REQUIRED ACTION:
The expected output is the first line of the data below and every line after it, up to and including the line containing "Calculation: PBE (plane", each reproduced exactly.

* * * * * * * * *
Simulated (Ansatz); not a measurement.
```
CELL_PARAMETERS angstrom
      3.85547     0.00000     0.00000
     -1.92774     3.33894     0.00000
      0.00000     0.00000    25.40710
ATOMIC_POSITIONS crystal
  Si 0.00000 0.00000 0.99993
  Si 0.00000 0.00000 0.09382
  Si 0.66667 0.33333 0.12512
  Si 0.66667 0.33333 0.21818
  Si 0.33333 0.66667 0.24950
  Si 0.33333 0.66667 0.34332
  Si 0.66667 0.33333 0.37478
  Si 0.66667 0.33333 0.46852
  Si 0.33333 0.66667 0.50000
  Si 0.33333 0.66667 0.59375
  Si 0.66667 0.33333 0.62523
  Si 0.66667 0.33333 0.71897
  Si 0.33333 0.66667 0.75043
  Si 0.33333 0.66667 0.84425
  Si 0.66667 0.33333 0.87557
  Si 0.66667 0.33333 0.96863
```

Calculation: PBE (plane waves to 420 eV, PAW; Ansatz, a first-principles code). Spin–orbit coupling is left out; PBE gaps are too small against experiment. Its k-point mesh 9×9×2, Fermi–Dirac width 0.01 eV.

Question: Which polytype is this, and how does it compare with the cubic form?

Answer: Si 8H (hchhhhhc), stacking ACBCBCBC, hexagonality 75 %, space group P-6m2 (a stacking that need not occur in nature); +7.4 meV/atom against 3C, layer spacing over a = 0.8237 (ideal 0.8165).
* * * * * * * * *

EXPECTED ANSWER:
Simulated (Ansatz); not a measurement.
```
CELL_PARAMETERS angstrom
      3.85547     0.00000     0.00000
     -1.92774     3.33894     0.00000
      0.00000     0.00000    25.40710
ATOMIC_POSITIONS crystal
  Si 0.00000 0.00000 0.99993
  Si 0.00000 0.00000 0.09382
  Si 0.66667 0.33333 0.12512
  Si 0.66667 0.33333 0.21818
  Si 0.33333 0.66667 0.24950
  Si 0.33333 0.66667 0.34332
  Si 0.66667 0.33333 0.37478
  Si 0.66667 0.33333 0.46852
  Si 0.33333 0.66667 0.50000
  Si 0.33333 0.66667 0.59375
  Si 0.66667 0.33333 0.62523
  Si 0.66667 0.33333 0.71897
  Si 0.33333 0.66667 0.75043
  Si 0.33333 0.66667 0.84425
  Si 0.66667 0.33333 0.87557
  Si 0.66667 0.33333 0.96863
```

Calculation: PBE (plane waves to 420 eV, PAW; Ansatz, a first-principles code). Spin–orbit coupling is left out; PBE gaps are too small against experiment. Its k-point mesh 9×9×2, Fermi–Dirac width 0.01 eV.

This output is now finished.